When you reach the line in the data below that contains "Main program and", please start repeating lines exactly, and stop after the line that contains "### 1. The structure", repeating nothing else.

- - -
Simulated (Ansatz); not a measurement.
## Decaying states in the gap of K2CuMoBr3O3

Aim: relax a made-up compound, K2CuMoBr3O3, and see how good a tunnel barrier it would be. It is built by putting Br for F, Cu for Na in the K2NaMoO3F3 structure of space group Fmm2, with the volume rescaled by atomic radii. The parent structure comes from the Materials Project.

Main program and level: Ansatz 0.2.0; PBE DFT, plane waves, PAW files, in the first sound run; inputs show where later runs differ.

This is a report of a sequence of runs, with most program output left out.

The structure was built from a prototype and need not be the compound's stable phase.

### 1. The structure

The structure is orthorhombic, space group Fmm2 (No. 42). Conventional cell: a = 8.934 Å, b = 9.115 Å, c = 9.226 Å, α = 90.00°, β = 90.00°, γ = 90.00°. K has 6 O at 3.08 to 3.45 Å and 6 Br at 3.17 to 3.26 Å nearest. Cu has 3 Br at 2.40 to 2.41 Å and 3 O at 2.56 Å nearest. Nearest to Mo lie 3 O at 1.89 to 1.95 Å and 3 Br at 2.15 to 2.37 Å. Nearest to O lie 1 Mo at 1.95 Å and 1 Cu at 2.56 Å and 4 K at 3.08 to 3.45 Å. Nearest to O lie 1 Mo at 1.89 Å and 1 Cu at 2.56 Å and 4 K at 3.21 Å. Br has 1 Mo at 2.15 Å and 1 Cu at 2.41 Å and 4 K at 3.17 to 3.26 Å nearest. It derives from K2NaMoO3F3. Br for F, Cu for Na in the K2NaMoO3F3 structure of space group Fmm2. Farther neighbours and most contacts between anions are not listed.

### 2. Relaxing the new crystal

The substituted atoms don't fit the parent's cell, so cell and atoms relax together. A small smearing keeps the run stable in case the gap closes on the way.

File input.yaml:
- - -

TASK OUTPUT:
Main program and level: Ansatz 0.2.0; PBE DFT, plane waves, PAW files, in the first sound run; inputs show where later runs differ.

This is a report of a sequence of runs, with most program output left out.

The structure was built from a prototype and need not be the compound's stable phase.

### 1. The structure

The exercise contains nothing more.